DATA SUPPLIED below:

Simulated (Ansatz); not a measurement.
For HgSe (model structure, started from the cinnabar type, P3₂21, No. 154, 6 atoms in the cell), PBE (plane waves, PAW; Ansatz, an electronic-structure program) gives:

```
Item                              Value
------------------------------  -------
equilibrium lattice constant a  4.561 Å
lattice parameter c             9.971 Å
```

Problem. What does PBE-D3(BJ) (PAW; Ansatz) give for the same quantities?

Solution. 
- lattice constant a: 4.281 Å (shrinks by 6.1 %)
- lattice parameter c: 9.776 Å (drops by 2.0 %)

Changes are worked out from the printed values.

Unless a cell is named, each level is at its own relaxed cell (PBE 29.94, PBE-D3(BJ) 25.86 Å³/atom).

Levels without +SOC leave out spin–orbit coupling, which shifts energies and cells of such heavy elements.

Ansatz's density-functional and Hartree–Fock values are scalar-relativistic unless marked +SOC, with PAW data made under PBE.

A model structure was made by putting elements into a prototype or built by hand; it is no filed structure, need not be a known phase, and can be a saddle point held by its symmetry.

End of DATA SUPPLIED.

ACTIVITY: Give back each entry above precisely as it was written.

ANSWER SPACE:
Simulated (Ansatz); not a measurement.
For HgSe (model structure, started from the cinnabar type, P3₂21, No. 154, 6 atoms in the cell), PBE (plane waves, PAW; Ansatz, an electronic-structure program) gives:

```
Item                              Value
------------------------------  -------
equilibrium lattice constant a  4.561 Å
lattice parameter c             9.971 Å
```

Problem. What does PBE-D3(BJ) (PAW; Ansatz) give for the same quantities?

Solution. 
- lattice constant a: 4.281 Å (shrinks by 6.1 %)
- lattice parameter c: 9.776 Å (drops by 2.0 %)

Changes are worked out from the printed values.

Unless a cell is named, each level is at its own relaxed cell (PBE 29.94, PBE-D3(BJ) 25.86 Å³/atom).

Levels without +SOC leave out spin–orbit coupling, which shifts energies and cells of such heavy elements.

Ansatz's density-functional and Hartree–Fock values are scalar-relativistic unless marked +SOC, with PAW data made under PBE.

A model structure was made by putting elements into a prototype or built by hand; it is no filed structure, need not be a known phase, and can be a saddle point held by its symmetry.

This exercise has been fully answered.